Segment Start: Supplied data

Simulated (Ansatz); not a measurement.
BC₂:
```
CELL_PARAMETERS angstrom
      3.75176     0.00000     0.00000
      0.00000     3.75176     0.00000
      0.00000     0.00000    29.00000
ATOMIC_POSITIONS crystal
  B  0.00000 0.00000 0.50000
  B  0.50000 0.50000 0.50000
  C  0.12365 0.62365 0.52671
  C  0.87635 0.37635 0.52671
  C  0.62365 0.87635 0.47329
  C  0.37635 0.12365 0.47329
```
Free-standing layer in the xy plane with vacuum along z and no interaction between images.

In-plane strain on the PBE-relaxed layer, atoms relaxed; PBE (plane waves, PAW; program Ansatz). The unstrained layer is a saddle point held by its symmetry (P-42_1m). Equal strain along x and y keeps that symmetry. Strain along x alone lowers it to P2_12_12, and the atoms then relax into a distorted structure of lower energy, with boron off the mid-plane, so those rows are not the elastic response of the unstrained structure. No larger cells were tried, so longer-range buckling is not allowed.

Segment End: Supplied data

- [Requirement]: Repeat the whole listing verbatim.

- [Response]:
Simulated (Ansatz); not a measurement.
BC₂:
```
CELL_PARAMETERS angstrom
      3.75176     0.00000     0.00000
      0.00000     3.75176     0.00000
      0.00000     0.00000    29.00000
ATOMIC_POSITIONS crystal
  B  0.00000 0.00000 0.50000
  B  0.50000 0.50000 0.50000
  C  0.12365 0.62365 0.52671
  C  0.87635 0.37635 0.52671
  C  0.62365 0.87635 0.47329
  C  0.37635 0.12365 0.47329
```
Free-standing layer in the xy plane with vacuum along z and no interaction between images.

In-plane strain on the PBE-relaxed layer, atoms relaxed; PBE (plane waves, PAW; program Ansatz). The unstrained layer is a saddle point held by its symmetry (P-42_1m). Equal strain along x and y keeps that symmetry. Strain along x alone lowers it to P2_12_12, and the atoms then relax into a distorted structure of lower energy, with boron off the mid-plane, so those rows are not the elastic response of the unstrained structure. No larger cells were tried, so longer-range buckling is not allowed.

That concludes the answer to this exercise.